**BRIEF**
The lines from the start of the data up to and including the one with "Levels with PBEsol**" should be returned exactly, and nothing else.

**GIVEN ENTRIES**
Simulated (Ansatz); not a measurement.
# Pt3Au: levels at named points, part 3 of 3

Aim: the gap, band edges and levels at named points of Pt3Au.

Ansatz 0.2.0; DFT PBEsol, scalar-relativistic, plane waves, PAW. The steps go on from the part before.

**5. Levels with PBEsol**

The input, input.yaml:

**TASK SOLUTION**
Simulated (Ansatz); not a measurement.
# Pt3Au: levels at named points, part 3 of 3

Aim: the gap, band edges and levels at named points of Pt3Au.

Ansatz 0.2.0; DFT PBEsol, scalar-relativistic, plane waves, PAW. The steps go on from the part before.

**5. Levels with PBEsol**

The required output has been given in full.